BEGIN Listed entries

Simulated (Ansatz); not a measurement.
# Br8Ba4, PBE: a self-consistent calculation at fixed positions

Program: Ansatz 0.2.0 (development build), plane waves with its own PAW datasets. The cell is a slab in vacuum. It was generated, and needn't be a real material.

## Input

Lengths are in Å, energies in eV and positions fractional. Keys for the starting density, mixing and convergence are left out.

END Listed entries

Write the whole of the material out again, exactly.

Exercise solution:
Simulated (Ansatz); not a measurement.
# Br8Ba4, PBE: a self-consistent calculation at fixed positions

Program: Ansatz 0.2.0 (development build), plane waves with its own PAW datasets. The cell is a slab in vacuum. It was generated, and needn't be a real material.

## Input

Lengths are in Å, energies in eV and positions fractional. Keys for the starting density, mixing and convergence are left out.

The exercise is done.